Activity
Retype the full set of data, character for character.

Given records
□ □ □ □

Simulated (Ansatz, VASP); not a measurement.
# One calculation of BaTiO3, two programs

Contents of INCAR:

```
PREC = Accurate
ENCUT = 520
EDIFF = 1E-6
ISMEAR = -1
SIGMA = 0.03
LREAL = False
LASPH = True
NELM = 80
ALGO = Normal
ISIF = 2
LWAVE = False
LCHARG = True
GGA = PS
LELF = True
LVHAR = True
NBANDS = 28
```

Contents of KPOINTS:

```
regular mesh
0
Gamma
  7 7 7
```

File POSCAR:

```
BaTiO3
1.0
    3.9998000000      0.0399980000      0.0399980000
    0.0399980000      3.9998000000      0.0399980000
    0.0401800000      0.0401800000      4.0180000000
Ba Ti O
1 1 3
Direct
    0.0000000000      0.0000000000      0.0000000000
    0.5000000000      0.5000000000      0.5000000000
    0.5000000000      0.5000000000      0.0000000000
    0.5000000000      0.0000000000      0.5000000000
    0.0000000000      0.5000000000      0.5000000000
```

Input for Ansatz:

□ □ □ □

Exercise response
Simulated (Ansatz, VASP); not a measurement.
# One calculation of BaTiO3, two programs

Contents of INCAR:

```
PREC = Accurate
ENCUT = 520
EDIFF = 1E-6
ISMEAR = -1
SIGMA = 0.03
LREAL = False
LASPH = True
NELM = 80
ALGO = Normal
ISIF = 2
LWAVE = False
LCHARG = True
GGA = PS
LELF = True
LVHAR = True
NBANDS = 28
```

Contents of KPOINTS:

```
regular mesh
0
Gamma
  7 7 7
```

File POSCAR:

```
BaTiO3
1.0
    3.9998000000      0.0399980000      0.0399980000
    0.0399980000      3.9998000000      0.0399980000
    0.0401800000      0.0401800000      4.0180000000
Ba Ti O
1 1 3
Direct
    0.0000000000      0.0000000000      0.0000000000
    0.5000000000      0.5000000000      0.5000000000
    0.5000000000      0.5000000000      0.0000000000
    0.5000000000      0.0000000000      0.5000000000
    0.0000000000      0.5000000000      0.5000000000
```

Input for Ansatz:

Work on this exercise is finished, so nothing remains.